────────────────
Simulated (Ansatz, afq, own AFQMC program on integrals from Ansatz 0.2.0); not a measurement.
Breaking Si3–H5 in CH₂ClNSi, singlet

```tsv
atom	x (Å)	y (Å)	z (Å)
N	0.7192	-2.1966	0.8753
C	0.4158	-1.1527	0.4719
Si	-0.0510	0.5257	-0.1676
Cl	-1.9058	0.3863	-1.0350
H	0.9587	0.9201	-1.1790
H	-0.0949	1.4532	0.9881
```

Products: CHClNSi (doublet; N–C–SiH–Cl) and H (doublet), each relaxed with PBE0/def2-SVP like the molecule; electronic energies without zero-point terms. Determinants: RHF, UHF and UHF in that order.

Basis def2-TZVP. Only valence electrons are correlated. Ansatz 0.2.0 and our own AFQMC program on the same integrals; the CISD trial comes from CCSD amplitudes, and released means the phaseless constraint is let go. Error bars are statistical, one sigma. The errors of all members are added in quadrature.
────────────────

Work instruction
Exactly as they appear, retype the lines from the start of the records through the line containing "Products: CHClNSi (doublet;".

Exercise result
Simulated (Ansatz, afq, own AFQMC program on integrals from Ansatz 0.2.0); not a measurement.
Breaking Si3–H5 in CH₂ClNSi, singlet

```tsv
atom	x (Å)	y (Å)	z (Å)
N	0.7192	-2.1966	0.8753
C	0.4158	-1.1527	0.4719
Si	-0.0510	0.5257	-0.1676
Cl	-1.9058	0.3863	-1.0350
H	0.9587	0.9201	-1.1790
H	-0.0949	1.4532	0.9881
```

Products: CHClNSi (doublet; N–C–SiH–Cl) and H (doublet), each relaxed with PBE0/def2-SVP like the molecule; electronic energies without zero-point terms. Determinants: RHF, UHF and UHF in that order.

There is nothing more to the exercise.